====================

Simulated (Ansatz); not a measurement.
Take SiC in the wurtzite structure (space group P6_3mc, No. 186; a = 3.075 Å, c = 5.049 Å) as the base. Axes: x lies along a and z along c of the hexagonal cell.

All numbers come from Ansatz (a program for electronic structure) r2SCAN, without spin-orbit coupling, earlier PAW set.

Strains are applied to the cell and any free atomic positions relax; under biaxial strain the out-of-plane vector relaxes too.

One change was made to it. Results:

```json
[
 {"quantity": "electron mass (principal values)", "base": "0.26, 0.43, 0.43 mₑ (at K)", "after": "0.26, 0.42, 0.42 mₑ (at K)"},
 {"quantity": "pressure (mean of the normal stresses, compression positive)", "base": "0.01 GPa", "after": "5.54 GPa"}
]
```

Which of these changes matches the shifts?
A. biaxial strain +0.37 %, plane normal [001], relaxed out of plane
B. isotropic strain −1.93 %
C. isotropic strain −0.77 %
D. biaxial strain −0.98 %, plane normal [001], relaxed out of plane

====================

• [Assigned task]: All of the material above should be repeated exactly.

• [Solution]:
Simulated (Ansatz); not a measurement.
Take SiC in the wurtzite structure (space group P6_3mc, No. 186; a = 3.075 Å, c = 5.049 Å) as the base. Axes: x lies along a and z along c of the hexagonal cell.

All numbers come from Ansatz (a program for electronic structure) r2SCAN, without spin-orbit coupling, earlier PAW set.

Strains are applied to the cell and any free atomic positions relax; under biaxial strain the out-of-plane vector relaxes too.

One change was made to it. Results:

```json
[
 {"quantity": "electron mass (principal values)", "base": "0.26, 0.43, 0.43 mₑ (at K)", "after": "0.26, 0.42, 0.42 mₑ (at K)"},
 {"quantity": "pressure (mean of the normal stresses, compression positive)", "base": "0.01 GPa", "after": "5.54 GPa"}
]
```

Which of these changes matches the shifts?
A. biaxial strain +0.37 %, plane normal [001], relaxed out of plane
B. isotropic strain −1.93 %
C. isotropic strain −0.77 %
D. biaxial strain −0.98 %, plane normal [001], relaxed out of plane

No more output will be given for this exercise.